DATA FOR REVIEW:

=-=-=-=-=

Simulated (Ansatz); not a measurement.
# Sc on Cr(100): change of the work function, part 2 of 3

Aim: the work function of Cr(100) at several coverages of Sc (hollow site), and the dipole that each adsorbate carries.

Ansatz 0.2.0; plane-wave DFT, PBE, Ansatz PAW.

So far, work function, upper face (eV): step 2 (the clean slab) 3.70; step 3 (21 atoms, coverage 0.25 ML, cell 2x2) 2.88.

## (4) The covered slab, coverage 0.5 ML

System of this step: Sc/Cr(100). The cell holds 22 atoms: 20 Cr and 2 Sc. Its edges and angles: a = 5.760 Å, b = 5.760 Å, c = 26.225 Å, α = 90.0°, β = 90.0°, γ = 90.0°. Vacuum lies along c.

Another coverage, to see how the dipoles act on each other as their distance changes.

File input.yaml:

=-=-=-=-=

REQUIREMENT: Output the listing above word for word, from the opening line through the line that contains "System of this", and leave out everything after it.

REPLY:
Simulated (Ansatz); not a measurement.
# Sc on Cr(100): change of the work function, part 2 of 3

Aim: the work function of Cr(100) at several coverages of Sc (hollow site), and the dipole that each adsorbate carries.

Ansatz 0.2.0; plane-wave DFT, PBE, Ansatz PAW.

So far, work function, upper face (eV): step 2 (the clean slab) 3.70; step 3 (21 atoms, coverage 0.25 ML, cell 2x2) 2.88.

## (4) The covered slab, coverage 0.5 ML

System of this step: Sc/Cr(100). The cell holds 22 atoms: 20 Cr and 2 Sc. Its edges and angles: a = 5.760 Å, b = 5.760 Å, c = 26.225 Å, α = 90.0°, β = 90.0°, γ = 90.0°. Vacuum lies along c.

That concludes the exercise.